☆ ☆ ☆ ☆

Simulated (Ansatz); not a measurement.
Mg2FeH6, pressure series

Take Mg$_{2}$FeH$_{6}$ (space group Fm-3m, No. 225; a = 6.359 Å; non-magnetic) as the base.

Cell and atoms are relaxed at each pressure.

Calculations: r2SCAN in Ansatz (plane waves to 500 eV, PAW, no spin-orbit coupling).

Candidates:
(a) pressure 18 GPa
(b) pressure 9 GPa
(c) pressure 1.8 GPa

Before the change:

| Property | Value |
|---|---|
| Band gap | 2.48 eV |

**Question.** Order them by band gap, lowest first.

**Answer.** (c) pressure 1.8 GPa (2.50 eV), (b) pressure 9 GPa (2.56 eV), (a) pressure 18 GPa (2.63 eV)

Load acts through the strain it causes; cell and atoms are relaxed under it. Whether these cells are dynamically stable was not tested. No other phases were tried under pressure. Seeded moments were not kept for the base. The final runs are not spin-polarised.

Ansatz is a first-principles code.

☆ ☆ ☆ ☆

== Task item ==
Look above for the line containing "Property | Value |". Output from there through the line containing "GPa (2.63 eV)", exactly and inclusively.

== Response box ==
| Property | Value |
|---|---|
| Band gap | 2.48 eV |

**Question.** Order them by band gap, lowest first.

**Answer.** (c) pressure 1.8 GPa (2.50 eV), (b) pressure 9 GPa (2.56 eV), (a) pressure 18 GPa (2.63 eV)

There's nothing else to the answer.